— WORK INSTRUCTION —
For the listing below, print exactly the lines from the line with "14N: I = 1, Q" to the line with "Q: At which", both included, and nothing beyond them.

___ DATASET CONTENT ___

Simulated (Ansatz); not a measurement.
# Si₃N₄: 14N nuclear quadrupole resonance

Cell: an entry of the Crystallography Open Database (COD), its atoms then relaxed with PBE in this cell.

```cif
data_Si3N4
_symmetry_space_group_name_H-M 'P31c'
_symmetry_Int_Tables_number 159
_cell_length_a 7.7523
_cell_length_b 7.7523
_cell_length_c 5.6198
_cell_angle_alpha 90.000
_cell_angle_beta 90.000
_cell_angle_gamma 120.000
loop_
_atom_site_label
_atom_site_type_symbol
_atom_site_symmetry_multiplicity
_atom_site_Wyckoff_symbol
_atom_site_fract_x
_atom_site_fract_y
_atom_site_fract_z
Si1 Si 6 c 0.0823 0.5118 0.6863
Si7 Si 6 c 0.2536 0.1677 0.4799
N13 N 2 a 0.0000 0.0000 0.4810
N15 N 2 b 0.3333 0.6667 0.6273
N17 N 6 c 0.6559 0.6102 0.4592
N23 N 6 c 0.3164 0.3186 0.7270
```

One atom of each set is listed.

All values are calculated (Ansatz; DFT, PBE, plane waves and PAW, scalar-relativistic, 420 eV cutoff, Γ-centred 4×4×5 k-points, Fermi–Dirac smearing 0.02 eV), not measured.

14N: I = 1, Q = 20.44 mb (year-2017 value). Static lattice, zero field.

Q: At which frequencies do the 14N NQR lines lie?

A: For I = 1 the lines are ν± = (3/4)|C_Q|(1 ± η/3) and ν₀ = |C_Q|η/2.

___

— ANSWER BOX —
14N: I = 1, Q = 20.44 mb (year-2017 value). Static lattice, zero field.

Q: At which frequencies do the 14N NQR lines lie?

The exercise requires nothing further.